> **ENTRIES SHOWN**:
■ ■ ■
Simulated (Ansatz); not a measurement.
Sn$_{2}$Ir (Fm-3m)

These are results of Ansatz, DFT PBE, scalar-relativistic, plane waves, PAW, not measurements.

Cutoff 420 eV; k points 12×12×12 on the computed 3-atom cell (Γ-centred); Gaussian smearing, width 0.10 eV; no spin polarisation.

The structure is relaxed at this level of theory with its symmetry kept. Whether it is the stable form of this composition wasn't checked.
■ ■ ■

Restate the listing word for word.

> **RESPONSE**:
Simulated (Ansatz); not a measurement.
Sn$_{2}$Ir (Fm-3m)

These are results of Ansatz, DFT PBE, scalar-relativistic, plane waves, PAW, not measurements.

Cutoff 420 eV; k points 12×12×12 on the computed 3-atom cell (Γ-centred); Gaussian smearing, width 0.10 eV; no spin polarisation.

The structure is relaxed at this level of theory with its symmetry kept. Whether it is the stable form of this composition wasn't checked.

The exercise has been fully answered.